Action item - Could you write out the records below exactly as they appear?

=== Begin Enclosure ===

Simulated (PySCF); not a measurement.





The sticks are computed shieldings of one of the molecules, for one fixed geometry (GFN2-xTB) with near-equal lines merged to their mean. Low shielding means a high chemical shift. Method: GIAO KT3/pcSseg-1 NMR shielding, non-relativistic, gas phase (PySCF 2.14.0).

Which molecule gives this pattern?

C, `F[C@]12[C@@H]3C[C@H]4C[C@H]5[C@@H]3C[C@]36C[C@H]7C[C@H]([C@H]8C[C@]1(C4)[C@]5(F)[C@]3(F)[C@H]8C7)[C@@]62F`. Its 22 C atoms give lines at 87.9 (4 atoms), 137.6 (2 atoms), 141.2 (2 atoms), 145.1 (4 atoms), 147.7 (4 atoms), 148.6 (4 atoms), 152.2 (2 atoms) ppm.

=== End Enclosure ===

Written response -
Simulated (PySCF); not a measurement.





The sticks are computed shieldings of one of the molecules, for one fixed geometry (GFN2-xTB) with near-equal lines merged to their mean. Low shielding means a high chemical shift. Method: GIAO KT3/pcSseg-1 NMR shielding, non-relativistic, gas phase (PySCF 2.14.0).

Which molecule gives this pattern?

C, `F[C@]12[C@@H]3C[C@H]4C[C@H]5[C@@H]3C[C@]36C[C@H]7C[C@H]([C@H]8C[C@]1(C4)[C@]5(F)[C@]3(F)[C@H]8C7)[C@@]62F`. Its 22 C atoms give lines at 87.9 (4 atoms), 137.6 (2 atoms), 141.2 (2 atoms), 145.1 (4 atoms), 147.7 (4 atoms), 148.6 (4 atoms), 152.2 (2 atoms) ppm.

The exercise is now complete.